---- Recorded data

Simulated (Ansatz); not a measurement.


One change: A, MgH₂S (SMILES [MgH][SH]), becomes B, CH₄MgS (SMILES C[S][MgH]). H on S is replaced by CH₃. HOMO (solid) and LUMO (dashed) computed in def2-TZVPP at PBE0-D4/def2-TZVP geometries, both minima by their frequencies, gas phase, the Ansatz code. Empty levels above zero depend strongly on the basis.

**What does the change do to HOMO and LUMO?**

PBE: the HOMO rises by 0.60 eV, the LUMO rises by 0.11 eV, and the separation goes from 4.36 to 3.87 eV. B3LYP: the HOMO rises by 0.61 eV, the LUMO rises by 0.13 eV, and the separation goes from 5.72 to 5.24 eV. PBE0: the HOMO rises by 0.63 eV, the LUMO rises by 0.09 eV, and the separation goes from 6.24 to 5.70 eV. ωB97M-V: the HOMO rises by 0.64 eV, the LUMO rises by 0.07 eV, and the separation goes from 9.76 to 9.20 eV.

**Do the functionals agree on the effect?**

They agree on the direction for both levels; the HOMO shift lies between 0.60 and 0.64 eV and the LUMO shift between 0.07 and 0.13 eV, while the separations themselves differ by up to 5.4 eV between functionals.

--------

• _Work order_
Return exactly the opening lines of the listing above, ending with the line that has "on the effect?**".

• _Exercise answer_
Simulated (Ansatz); not a measurement.


One change: A, MgH₂S (SMILES [MgH][SH]), becomes B, CH₄MgS (SMILES C[S][MgH]). H on S is replaced by CH₃. HOMO (solid) and LUMO (dashed) computed in def2-TZVPP at PBE0-D4/def2-TZVP geometries, both minima by their frequencies, gas phase, the Ansatz code. Empty levels above zero depend strongly on the basis.

**What does the change do to HOMO and LUMO?**

PBE: the HOMO rises by 0.60 eV, the LUMO rises by 0.11 eV, and the separation goes from 4.36 to 3.87 eV. B3LYP: the HOMO rises by 0.61 eV, the LUMO rises by 0.13 eV, and the separation goes from 5.72 to 5.24 eV. PBE0: the HOMO rises by 0.63 eV, the LUMO rises by 0.09 eV, and the separation goes from 6.24 to 5.70 eV. ωB97M-V: the HOMO rises by 0.64 eV, the LUMO rises by 0.07 eV, and the separation goes from 9.76 to 9.20 eV.

**Do the functionals agree on the effect?**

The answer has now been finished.